▶ **Exercise**
After locating the line with "- k-points at the start of the run: 36" in the data that follows, return it and every later line exactly, up to and including the line with "Atom | Electrons |".

▶ **Extracted records**

————————

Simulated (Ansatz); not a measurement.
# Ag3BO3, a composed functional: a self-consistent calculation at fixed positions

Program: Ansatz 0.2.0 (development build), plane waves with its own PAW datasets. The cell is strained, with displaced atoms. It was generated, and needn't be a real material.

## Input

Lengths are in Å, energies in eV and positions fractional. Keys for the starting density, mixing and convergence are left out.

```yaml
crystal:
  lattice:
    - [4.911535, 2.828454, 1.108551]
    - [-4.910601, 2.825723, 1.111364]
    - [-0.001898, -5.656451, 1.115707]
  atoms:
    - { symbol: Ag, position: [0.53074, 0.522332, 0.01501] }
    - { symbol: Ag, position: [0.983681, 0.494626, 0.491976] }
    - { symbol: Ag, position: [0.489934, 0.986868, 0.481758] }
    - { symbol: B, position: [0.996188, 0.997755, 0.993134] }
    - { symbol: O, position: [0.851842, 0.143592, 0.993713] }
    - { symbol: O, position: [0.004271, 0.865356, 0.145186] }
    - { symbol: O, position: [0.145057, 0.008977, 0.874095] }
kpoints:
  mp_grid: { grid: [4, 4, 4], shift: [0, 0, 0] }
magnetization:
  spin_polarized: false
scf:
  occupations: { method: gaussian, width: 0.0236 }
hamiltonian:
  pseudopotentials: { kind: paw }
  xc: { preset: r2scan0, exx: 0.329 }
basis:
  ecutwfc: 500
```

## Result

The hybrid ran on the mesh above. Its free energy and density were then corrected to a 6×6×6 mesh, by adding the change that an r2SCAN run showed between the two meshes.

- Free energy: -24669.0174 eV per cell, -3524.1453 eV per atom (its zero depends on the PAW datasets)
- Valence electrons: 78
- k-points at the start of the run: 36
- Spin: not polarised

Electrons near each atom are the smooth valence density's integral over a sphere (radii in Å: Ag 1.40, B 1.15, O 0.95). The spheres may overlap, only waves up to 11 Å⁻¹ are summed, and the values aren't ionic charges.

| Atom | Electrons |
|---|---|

————————

▶ **Written solution**
- k-points at the start of the run: 36
- Spin: not polarised

Electrons near each atom are the smooth valence density's integral over a sphere (radii in Å: Ag 1.40, B 1.15, O 0.95). The spheres may overlap, only waves up to 11 Å⁻¹ are summed, and the values aren't ionic charges.

| Atom | Electrons |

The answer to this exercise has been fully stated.